◆ **Data section**
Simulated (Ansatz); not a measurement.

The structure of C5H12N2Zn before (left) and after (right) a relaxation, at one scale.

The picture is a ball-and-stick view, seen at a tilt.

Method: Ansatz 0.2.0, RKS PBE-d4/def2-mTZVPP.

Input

◆ **Work task**
Please retype the listing word for word, from its first line through the line containing "Method: Ansatz 0.2.0, RKS PBE-d4/def2-mTZVPP.", and add nothing else.

◆ **Task solution**
Simulated (Ansatz); not a measurement.

The structure of C5H12N2Zn before (left) and after (right) a relaxation, at one scale.

The picture is a ball-and-stick view, seen at a tilt.

Method: Ansatz 0.2.0, RKS PBE-d4/def2-mTZVPP.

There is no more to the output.